ASSIGNED TASK> Please write out the listing beneath this sentence exactly, from its first line to the line with "Cost and accuracy: interaction", and stop there.

DATASET CONTENT>
:::::

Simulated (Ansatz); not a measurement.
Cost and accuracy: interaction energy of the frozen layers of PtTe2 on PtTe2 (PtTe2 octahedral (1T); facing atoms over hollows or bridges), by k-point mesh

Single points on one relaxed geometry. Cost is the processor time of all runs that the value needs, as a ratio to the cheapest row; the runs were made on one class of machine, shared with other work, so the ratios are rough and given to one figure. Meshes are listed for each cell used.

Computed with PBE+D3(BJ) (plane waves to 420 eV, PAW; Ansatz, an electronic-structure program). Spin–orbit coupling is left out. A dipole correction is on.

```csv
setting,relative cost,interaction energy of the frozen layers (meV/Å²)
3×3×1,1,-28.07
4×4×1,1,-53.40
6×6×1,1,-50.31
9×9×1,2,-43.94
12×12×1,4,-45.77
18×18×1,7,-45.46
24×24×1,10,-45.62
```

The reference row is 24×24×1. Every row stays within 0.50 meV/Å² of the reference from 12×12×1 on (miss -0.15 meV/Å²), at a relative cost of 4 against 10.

:::::

PROBLEM SOLUTION>
Simulated (Ansatz); not a measurement.
Cost and accuracy: interaction energy of the frozen layers of PtTe2 on PtTe2 (PtTe2 octahedral (1T); facing atoms over hollows or bridges), by k-point mesh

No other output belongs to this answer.